:: Requirement ::
The full set of records must be set down verbatim.

┄┄┄┄┄┄┄┄┄┄
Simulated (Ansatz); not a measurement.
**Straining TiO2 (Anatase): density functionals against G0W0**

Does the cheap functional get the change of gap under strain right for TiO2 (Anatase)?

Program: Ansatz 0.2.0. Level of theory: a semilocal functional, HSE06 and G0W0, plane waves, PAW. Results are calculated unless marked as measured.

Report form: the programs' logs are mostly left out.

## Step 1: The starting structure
┄┄┄┄┄┄┄┄┄┄

:: Task answer ::
Simulated (Ansatz); not a measurement.
**Straining TiO2 (Anatase): density functionals against G0W0**

Does the cheap functional get the change of gap under strain right for TiO2 (Anatase)?

Program: Ansatz 0.2.0. Level of theory: a semilocal functional, HSE06 and G0W0, plane waves, PAW. Results are calculated unless marked as measured.

Report form: the programs' logs are mostly left out.

## Step 1: The starting structure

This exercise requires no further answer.